━━━━━━━━
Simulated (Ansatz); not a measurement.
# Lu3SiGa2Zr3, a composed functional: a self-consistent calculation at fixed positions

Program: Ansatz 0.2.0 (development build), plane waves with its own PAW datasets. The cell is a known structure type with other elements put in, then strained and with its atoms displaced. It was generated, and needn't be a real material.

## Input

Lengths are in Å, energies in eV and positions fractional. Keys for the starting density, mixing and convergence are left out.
━━━━━━━━

(WORK INSTRUCTION):
The reply should hold only the lines from the beginning of the listing to the line with "# Lu3SiGa2Zr3, a", both ends included, unchanged.

(EXERCISE RESULT):
Simulated (Ansatz); not a measurement.
# Lu3SiGa2Zr3, a composed functional: a self-consistent calculation at fixed positions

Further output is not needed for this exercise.